* **Brief**: Each line in the records below, from the one that contains "After 11 steps" to the one that contains "The all-electron density**", should be reproduced exactly, the first and last included.

* **Extracted material**:
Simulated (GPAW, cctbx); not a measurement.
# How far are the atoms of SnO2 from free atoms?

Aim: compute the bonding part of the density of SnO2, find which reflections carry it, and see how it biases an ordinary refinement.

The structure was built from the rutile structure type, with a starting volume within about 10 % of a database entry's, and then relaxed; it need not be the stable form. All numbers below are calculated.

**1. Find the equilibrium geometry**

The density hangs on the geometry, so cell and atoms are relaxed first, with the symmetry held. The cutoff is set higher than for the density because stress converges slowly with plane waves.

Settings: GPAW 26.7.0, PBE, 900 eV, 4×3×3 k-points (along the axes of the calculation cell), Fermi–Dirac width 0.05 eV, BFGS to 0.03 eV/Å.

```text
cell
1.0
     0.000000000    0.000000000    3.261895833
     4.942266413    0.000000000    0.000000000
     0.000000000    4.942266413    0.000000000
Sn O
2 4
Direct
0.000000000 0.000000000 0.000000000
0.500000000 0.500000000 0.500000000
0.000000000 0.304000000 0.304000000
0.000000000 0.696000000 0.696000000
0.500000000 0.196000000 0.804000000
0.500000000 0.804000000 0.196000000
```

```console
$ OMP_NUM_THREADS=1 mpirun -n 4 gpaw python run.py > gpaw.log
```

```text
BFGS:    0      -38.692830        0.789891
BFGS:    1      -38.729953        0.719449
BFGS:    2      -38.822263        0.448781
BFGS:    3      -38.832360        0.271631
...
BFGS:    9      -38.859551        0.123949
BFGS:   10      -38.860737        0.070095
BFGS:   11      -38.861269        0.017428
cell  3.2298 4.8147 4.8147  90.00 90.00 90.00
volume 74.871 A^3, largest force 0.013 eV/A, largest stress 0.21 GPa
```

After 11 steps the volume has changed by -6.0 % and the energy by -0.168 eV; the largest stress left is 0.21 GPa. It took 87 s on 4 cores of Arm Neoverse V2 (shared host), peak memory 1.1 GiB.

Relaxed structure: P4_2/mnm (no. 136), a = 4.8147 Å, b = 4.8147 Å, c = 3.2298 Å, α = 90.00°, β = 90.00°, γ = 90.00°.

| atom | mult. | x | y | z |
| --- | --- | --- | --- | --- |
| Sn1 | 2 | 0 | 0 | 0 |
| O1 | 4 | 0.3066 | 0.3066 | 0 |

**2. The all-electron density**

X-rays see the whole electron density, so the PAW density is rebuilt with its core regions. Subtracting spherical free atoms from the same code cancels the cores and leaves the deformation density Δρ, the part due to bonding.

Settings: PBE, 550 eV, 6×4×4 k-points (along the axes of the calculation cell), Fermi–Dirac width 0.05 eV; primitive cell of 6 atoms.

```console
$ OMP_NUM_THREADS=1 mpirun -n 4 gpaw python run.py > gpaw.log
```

* **Expected answer**:
After 11 steps the volume has changed by -6.0 % and the energy by -0.168 eV; the largest stress left is 0.21 GPa. It took 87 s on 4 cores of Arm Neoverse V2 (shared host), peak memory 1.1 GiB.

Relaxed structure: P4_2/mnm (no. 136), a = 4.8147 Å, b = 4.8147 Å, c = 3.2298 Å, α = 90.00°, β = 90.00°, γ = 90.00°.

| atom | mult. | x | y | z |
| --- | --- | --- | --- | --- |
| Sn1 | 2 | 0 | 0 | 0 |
| O1 | 4 | 0.3066 | 0.3066 | 0 |

**2. The all-electron density**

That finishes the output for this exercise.